Supplied material —
━━━━━━━━━━━━━━━━
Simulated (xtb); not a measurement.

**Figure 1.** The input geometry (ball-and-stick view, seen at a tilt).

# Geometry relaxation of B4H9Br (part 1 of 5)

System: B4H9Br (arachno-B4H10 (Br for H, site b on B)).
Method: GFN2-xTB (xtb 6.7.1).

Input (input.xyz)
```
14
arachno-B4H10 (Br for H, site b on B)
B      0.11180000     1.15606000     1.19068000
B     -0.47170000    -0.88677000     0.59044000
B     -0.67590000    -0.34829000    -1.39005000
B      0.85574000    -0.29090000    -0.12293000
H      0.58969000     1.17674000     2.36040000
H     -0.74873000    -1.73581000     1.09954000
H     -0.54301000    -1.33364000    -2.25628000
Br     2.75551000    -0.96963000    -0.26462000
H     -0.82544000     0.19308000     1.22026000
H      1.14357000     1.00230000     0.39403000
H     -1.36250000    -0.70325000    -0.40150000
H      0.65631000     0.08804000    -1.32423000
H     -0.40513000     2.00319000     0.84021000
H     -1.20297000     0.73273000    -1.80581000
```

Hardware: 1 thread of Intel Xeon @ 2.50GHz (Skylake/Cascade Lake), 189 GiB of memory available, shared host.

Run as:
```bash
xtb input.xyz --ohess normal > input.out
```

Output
━━━━━━━━━━━━━━━━

Assignment — Copy out word for word each line of the listing, from the very first line down to the line containing "Method: GFN2-xTB (xtb 6.7.1).", and stop after that line.

Solution —
Simulated (xtb); not a measurement.

**Figure 1.** The input geometry (ball-and-stick view, seen at a tilt).

# Geometry relaxation of B4H9Br (part 1 of 5)

System: B4H9Br (arachno-B4H10 (Br for H, site b on B)).
Method: GFN2-xTB (xtb 6.7.1).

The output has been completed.